EXERCISE ::
Using the entries below, write out the line with "(Drawn from a calculation with Ansatz.)", the line with "Question: Which structural", and every line in between, exactly as each is written.

DATA TO EXAMINE ::
◇ ◇ ◇

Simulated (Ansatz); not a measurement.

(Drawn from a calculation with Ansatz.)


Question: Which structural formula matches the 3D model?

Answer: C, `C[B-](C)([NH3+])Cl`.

◇ ◇ ◇

WRITTEN REPLY ::
(Drawn from a calculation with Ansatz.)


Question: Which structural formula matches the 3D model?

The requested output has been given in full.